• ACTIVITY
Each line from the start of the entries through the line that contains "Scan: atom 6" should be output exactly, please.

** DATASET CONTENT follows **

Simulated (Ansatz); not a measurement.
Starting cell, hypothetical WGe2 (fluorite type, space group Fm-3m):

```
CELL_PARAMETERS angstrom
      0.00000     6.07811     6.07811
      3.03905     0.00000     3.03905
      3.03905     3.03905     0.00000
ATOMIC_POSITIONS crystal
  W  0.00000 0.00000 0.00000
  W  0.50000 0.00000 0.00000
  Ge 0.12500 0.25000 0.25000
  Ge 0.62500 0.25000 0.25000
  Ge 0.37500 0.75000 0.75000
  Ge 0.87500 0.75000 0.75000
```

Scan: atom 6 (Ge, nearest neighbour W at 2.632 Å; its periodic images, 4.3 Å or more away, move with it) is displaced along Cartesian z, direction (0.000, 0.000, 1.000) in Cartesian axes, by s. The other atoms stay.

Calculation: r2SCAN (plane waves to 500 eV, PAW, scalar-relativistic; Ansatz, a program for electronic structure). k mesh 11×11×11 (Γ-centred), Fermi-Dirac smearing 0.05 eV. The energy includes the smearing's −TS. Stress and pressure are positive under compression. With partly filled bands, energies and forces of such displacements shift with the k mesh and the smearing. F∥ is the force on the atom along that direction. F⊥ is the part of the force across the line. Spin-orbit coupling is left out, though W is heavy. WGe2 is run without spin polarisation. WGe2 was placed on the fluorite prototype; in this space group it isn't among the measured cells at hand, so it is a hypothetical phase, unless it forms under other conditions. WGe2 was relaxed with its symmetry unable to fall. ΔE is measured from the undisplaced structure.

** End of DATASET CONTENT **

• EXERCISE OUTPUT
Simulated (Ansatz); not a measurement.
Starting cell, hypothetical WGe2 (fluorite type, space group Fm-3m):

```
CELL_PARAMETERS angstrom
      0.00000     6.07811     6.07811
      3.03905     0.00000     3.03905
      3.03905     3.03905     0.00000
ATOMIC_POSITIONS crystal
  W  0.00000 0.00000 0.00000
  W  0.50000 0.00000 0.00000
  Ge 0.12500 0.25000 0.25000
  Ge 0.62500 0.25000 0.25000
  Ge 0.37500 0.75000 0.75000
  Ge 0.87500 0.75000 0.75000
```

Scan: atom 6 (Ge, nearest neighbour W at 2.632 Å; its periodic images, 4.3 Å or more away, move with it) is displaced along Cartesian z, direction (0.000, 0.000, 1.000) in Cartesian axes, by s. The other atoms stay.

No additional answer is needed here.